◆ **WORK ITEM**
Reproduce the listing below exactly, from its first line down to and including the line with "Question: Read the".

++++
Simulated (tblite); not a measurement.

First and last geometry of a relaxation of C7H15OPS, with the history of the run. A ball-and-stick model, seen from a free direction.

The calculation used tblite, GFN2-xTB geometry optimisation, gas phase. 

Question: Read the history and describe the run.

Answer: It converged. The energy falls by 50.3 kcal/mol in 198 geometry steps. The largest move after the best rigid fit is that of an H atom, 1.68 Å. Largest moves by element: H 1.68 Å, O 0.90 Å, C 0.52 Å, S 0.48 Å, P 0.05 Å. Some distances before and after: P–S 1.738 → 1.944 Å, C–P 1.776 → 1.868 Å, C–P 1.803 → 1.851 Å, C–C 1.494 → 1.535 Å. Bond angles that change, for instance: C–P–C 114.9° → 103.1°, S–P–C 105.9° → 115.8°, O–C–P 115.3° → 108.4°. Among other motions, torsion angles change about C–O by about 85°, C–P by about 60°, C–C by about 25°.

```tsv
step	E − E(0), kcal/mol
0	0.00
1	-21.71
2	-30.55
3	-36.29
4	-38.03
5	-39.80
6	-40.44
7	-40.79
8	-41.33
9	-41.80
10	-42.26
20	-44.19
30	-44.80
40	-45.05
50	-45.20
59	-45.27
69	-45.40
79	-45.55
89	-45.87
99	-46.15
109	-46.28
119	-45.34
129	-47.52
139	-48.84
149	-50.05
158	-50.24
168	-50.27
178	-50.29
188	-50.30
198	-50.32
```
++++

◆ **EXERCISE RESULT**
Simulated (tblite); not a measurement.

First and last geometry of a relaxation of C7H15OPS, with the history of the run. A ball-and-stick model, seen from a free direction.

The calculation used tblite, GFN2-xTB geometry optimisation, gas phase. 

Question: Read the history and describe the run.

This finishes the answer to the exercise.